**Assignment:**
Below this line is the material. Write out only its lines from the one containing "## Step 6: Ultraviolet" through the one containing "Level: TDDFT CAM-B3LYP/def2-SVPD, vertical, gas", both kept, exactly.

**Extracted information:**
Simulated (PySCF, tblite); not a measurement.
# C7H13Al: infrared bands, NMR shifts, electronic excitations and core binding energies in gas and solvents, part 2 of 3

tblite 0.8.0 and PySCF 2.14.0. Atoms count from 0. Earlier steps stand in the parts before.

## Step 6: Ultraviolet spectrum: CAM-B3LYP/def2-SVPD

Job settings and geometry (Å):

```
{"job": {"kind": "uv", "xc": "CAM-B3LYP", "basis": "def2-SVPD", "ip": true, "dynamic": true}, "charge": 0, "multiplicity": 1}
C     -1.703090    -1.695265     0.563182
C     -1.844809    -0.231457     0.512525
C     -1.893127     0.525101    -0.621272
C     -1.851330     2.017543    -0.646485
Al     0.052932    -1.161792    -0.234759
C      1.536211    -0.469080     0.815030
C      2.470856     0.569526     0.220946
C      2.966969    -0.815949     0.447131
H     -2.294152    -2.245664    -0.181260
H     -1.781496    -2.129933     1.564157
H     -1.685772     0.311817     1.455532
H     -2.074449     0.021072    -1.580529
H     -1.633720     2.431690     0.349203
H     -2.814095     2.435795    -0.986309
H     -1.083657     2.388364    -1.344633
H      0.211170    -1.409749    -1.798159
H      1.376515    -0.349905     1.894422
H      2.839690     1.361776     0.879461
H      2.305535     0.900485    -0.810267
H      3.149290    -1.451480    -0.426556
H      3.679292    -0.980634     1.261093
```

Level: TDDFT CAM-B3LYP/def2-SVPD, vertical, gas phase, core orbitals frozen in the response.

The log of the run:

**Exercise output:**
## Step 6: Ultraviolet spectrum: CAM-B3LYP/def2-SVPD

Job settings and geometry (Å):

```
{"job": {"kind": "uv", "xc": "CAM-B3LYP", "basis": "def2-SVPD", "ip": true, "dynamic": true}, "charge": 0, "multiplicity": 1}
C     -1.703090    -1.695265     0.563182
C     -1.844809    -0.231457     0.512525
C     -1.893127     0.525101    -0.621272
C     -1.851330     2.017543    -0.646485
Al     0.052932    -1.161792    -0.234759
C      1.536211    -0.469080     0.815030
C      2.470856     0.569526     0.220946
C      2.966969    -0.815949     0.447131
H     -2.294152    -2.245664    -0.181260
H     -1.781496    -2.129933     1.564157
H     -1.685772     0.311817     1.455532
H     -2.074449     0.021072    -1.580529
H     -1.633720     2.431690     0.349203
H     -2.814095     2.435795    -0.986309
H     -1.083657     2.388364    -1.344633
H      0.211170    -1.409749    -1.798159
H      1.376515    -0.349905     1.894422
H      2.839690     1.361776     0.879461
H      2.305535     0.900485    -0.810267
H      3.149290    -1.451480    -0.426556
H      3.679292    -0.980634     1.261093
```

Level: TDDFT CAM-B3LYP/def2-SVPD, vertical, gas phase, core orbitals frozen in the response.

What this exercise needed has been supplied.